TASK ITEM:
What is needed is a word-for-word copy of the records below.

DATA SUPPLIED:
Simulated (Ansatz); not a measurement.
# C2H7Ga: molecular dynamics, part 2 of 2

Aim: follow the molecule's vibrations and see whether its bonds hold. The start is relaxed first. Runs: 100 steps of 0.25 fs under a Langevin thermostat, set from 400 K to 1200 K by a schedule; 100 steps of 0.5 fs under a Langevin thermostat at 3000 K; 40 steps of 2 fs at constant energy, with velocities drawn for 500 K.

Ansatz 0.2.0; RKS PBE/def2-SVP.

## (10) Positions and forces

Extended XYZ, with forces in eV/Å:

RESPONSE BOX:
Simulated (Ansatz); not a measurement.
# C2H7Ga: molecular dynamics, part 2 of 2

Aim: follow the molecule's vibrations and see whether its bonds hold. The start is relaxed first. Runs: 100 steps of 0.25 fs under a Langevin thermostat, set from 400 K to 1200 K by a schedule; 100 steps of 0.5 fs under a Langevin thermostat at 3000 K; 40 steps of 2 fs at constant energy, with velocities drawn for 500 K.

Ansatz 0.2.0; RKS PBE/def2-SVP.

## (10) Positions and forces

Extended XYZ, with forces in eV/Å:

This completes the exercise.